Task item: Would you write out all of the records that follow, exactly as they stand?

[Start of Attachment]
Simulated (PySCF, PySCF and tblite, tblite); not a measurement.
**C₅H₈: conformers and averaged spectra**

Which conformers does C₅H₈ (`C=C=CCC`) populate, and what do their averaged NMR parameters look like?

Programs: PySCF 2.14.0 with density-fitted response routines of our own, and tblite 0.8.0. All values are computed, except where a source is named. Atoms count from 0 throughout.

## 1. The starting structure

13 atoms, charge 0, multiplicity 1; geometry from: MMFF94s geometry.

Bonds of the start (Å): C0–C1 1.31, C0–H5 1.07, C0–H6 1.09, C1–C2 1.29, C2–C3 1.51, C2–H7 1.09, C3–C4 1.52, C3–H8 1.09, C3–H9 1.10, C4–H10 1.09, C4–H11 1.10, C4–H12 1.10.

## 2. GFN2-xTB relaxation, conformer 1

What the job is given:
[End of Attachment]

Exercise response:
Simulated (PySCF, PySCF and tblite, tblite); not a measurement.
**C₅H₈: conformers and averaged spectra**

Which conformers does C₅H₈ (`C=C=CCC`) populate, and what do their averaged NMR parameters look like?

Programs: PySCF 2.14.0 with density-fitted response routines of our own, and tblite 0.8.0. All values are computed, except where a source is named. Atoms count from 0 throughout.

## 1. The starting structure

13 atoms, charge 0, multiplicity 1; geometry from: MMFF94s geometry.

Bonds of the start (Å): C0–C1 1.31, C0–H5 1.07, C0–H6 1.09, C1–C2 1.29, C2–C3 1.51, C2–H7 1.09, C3–C4 1.52, C3–H8 1.09, C3–H9 1.10, C4–H10 1.09, C4–H11 1.10, C4–H12 1.10.

## 2. GFN2-xTB relaxation, conformer 1

What the job is given:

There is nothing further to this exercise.